[Requirement] Write out every line of the material exactly as it appears.

[Data extract]
◇ ◇ ◇ ◇ ◇ ◇ ◇

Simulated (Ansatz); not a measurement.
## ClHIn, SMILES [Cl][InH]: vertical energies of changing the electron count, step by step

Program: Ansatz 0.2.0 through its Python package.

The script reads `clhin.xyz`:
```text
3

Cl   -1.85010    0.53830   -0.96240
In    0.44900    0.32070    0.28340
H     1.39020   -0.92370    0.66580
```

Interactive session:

◇ ◇ ◇ ◇ ◇ ◇ ◇

[Answer box]
Simulated (Ansatz); not a measurement.
## ClHIn, SMILES [Cl][InH]: vertical energies of changing the electron count, step by step

Program: Ansatz 0.2.0 through its Python package.

The script reads `clhin.xyz`:
```text
3

Cl   -1.85010    0.53830   -0.96240
In    0.44900    0.32070    0.28340
H     1.39020   -0.92370    0.66580
```

Interactive session:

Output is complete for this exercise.